— Data extract —
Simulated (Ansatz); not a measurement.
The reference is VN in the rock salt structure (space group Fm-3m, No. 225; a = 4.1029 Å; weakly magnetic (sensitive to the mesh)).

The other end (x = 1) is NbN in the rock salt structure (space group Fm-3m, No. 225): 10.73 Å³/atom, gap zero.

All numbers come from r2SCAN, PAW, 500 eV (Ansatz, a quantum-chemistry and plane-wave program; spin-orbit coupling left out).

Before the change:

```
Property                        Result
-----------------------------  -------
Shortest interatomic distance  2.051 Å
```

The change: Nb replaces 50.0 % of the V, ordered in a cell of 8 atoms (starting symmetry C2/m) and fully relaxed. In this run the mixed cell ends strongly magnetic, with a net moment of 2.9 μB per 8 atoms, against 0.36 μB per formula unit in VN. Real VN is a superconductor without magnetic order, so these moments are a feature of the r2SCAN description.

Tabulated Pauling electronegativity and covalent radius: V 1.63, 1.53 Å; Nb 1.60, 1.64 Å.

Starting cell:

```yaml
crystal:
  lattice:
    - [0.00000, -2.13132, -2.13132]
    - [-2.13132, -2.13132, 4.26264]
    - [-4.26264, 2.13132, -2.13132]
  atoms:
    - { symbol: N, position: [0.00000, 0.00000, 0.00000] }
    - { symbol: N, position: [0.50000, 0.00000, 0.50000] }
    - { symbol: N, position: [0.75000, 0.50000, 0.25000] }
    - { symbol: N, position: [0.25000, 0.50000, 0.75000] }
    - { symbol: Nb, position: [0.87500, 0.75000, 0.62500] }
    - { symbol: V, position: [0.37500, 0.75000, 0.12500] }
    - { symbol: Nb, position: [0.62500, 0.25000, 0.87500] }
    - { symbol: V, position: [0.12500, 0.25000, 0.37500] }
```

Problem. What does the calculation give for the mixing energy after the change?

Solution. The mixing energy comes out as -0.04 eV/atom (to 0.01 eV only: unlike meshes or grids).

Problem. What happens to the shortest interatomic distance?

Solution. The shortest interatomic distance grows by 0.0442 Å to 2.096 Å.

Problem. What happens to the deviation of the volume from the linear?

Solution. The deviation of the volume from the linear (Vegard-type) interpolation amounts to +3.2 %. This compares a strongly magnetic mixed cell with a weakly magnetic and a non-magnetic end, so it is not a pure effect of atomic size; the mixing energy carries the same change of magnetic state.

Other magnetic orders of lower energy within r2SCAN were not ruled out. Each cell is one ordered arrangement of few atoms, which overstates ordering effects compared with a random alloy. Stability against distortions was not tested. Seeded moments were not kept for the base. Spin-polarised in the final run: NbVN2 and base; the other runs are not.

— Task item —
Print exactly the lines of the listing above starting at the line containing "Solution. The mixing" and ending at the line containing "Problem. What happens to the deviation", both included.

— Answer box —
Solution. The mixing energy comes out as -0.04 eV/atom (to 0.01 eV only: unlike meshes or grids).

Problem. What happens to the shortest interatomic distance?

Solution. The shortest interatomic distance grows by 0.0442 Å to 2.096 Å.

Problem. What happens to the deviation of the volume from the linear?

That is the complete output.